[Opening ENTRIES PROVIDED section]

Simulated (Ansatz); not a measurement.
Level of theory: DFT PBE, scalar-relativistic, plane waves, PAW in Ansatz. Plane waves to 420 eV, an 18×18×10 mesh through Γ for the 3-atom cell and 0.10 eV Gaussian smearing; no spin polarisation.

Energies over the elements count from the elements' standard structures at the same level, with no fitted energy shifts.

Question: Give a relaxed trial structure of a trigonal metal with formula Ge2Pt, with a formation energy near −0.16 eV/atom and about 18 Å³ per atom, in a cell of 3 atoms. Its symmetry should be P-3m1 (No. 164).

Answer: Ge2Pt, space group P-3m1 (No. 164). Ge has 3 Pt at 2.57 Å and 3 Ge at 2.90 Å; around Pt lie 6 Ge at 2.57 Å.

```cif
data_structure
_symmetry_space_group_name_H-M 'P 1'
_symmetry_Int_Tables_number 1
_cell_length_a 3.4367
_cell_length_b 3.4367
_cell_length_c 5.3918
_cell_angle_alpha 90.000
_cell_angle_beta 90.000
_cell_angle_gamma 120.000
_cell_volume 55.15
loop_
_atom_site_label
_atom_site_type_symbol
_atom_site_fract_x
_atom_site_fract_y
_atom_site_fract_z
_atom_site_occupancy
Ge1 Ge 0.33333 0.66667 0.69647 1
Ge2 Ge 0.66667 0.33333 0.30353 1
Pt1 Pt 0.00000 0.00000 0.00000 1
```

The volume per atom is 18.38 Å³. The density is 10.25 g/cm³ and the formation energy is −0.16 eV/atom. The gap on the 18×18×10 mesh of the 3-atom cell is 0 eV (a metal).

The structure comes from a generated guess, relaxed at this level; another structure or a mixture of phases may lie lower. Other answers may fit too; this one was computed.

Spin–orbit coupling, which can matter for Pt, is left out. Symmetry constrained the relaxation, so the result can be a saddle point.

[Closing ENTRIES PROVIDED section]

Copy out the lines above exactly, beginning at the one that contains "Energies over the" and ending at the one that contains "The volume per".

Energies over the elements count from the elements' standard structures at the same level, with no fitted energy shifts.

Question: Give a relaxed trial structure of a trigonal metal with formula Ge2Pt, with a formation energy near −0.16 eV/atom and about 18 Å³ per atom, in a cell of 3 atoms. Its symmetry should be P-3m1 (No. 164).

Answer: Ge2Pt, space group P-3m1 (No. 164). Ge has 3 Pt at 2.57 Å and 3 Ge at 2.90 Å; around Pt lie 6 Ge at 2.57 Å.

```cif
data_structure
_symmetry_space_group_name_H-M 'P 1'
_symmetry_Int_Tables_number 1
_cell_length_a 3.4367
_cell_length_b 3.4367
_cell_length_c 5.3918
_cell_angle_alpha 90.000
_cell_angle_beta 90.000
_cell_angle_gamma 120.000
_cell_volume 55.15
loop_
_atom_site_label
_atom_site_type_symbol
_atom_site_fract_x
_atom_site_fract_y
_atom_site_fract_z
_atom_site_occupancy
Ge1 Ge 0.33333 0.66667 0.69647 1
Ge2 Ge 0.66667 0.33333 0.30353 1
Pt1 Pt 0.00000 0.00000 0.00000 1
```

The volume per atom is 18.38 Å³. The density is 10.25 g/cm³ and the formation energy is −0.16 eV/atom. The gap on the 18×18×10 mesh of the 3-atom cell is 0 eV (a metal).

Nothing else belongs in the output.